▸ **Task item**
Copy verbatim the block of lines in the entries below whose first line contains "# Ballistic transport" and whose last line contains "The cell holds". Leave out all other lines.

▸ **Given information**
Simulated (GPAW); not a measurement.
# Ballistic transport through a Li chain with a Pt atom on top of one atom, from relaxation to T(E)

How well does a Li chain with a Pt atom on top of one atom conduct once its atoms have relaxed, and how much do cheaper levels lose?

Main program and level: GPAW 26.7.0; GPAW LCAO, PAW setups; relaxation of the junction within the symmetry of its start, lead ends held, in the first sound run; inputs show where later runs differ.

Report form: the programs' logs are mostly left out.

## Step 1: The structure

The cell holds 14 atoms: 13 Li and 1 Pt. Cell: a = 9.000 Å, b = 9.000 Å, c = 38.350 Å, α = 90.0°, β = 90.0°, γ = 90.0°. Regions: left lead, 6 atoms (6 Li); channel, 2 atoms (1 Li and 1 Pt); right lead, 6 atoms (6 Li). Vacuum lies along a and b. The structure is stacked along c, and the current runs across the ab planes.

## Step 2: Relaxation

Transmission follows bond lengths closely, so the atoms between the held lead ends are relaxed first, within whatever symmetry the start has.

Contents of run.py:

▸ **Worked solution**
# Ballistic transport through a Li chain with a Pt atom on top of one atom, from relaxation to T(E)

How well does a Li chain with a Pt atom on top of one atom conduct once its atoms have relaxed, and how much do cheaper levels lose?

Main program and level: GPAW 26.7.0; GPAW LCAO, PAW setups; relaxation of the junction within the symmetry of its start, lead ends held, in the first sound run; inputs show where later runs differ.

Report form: the programs' logs are mostly left out.

## Step 1: The structure

The cell holds 14 atoms: 13 Li and 1 Pt. Cell: a = 9.000 Å, b = 9.000 Å, c = 38.350 Å, α = 90.0°, β = 90.0°, γ = 90.0°. Regions: left lead, 6 atoms (6 Li); channel, 2 atoms (1 Li and 1 Pt); right lead, 6 atoms (6 Li). Vacuum lies along a and b. The structure is stacked along c, and the current runs across the ab planes.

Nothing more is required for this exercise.